*** Opening of Material shown ***

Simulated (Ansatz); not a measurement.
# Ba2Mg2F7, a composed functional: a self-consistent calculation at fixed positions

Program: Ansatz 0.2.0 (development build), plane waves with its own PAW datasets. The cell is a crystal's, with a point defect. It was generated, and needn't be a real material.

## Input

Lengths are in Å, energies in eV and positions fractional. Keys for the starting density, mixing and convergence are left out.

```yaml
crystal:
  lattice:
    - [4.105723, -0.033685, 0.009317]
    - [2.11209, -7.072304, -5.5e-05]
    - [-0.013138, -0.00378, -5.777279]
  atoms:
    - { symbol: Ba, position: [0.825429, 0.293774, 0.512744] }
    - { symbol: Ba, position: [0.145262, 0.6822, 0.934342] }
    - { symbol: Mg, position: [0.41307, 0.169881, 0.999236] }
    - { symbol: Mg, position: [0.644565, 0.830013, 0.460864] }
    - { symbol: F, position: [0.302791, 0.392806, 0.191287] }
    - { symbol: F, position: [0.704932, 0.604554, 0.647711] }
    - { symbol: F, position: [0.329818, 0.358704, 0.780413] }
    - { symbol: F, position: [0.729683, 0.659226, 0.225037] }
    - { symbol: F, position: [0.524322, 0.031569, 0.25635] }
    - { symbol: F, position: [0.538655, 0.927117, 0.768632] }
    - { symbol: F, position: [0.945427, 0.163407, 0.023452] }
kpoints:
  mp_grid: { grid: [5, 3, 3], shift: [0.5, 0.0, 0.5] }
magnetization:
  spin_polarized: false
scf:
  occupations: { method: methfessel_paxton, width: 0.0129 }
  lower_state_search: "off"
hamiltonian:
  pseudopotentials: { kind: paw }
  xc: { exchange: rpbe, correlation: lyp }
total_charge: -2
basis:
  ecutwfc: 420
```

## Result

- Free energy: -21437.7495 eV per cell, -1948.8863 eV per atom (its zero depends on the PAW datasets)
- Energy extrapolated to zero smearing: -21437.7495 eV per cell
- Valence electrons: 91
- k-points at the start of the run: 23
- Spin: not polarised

*** Close of Material shown ***

Scan the lines above for "- Free energy: -21437.7495" and for "- k-points at the start of the run: 23". Repeat exactly the line holding each of them and every line in between.

- Free energy: -21437.7495 eV per cell, -1948.8863 eV per atom (its zero depends on the PAW datasets)
- Energy extrapolated to zero smearing: -21437.7495 eV per cell
- Valence electrons: 91
- k-points at the start of the run: 23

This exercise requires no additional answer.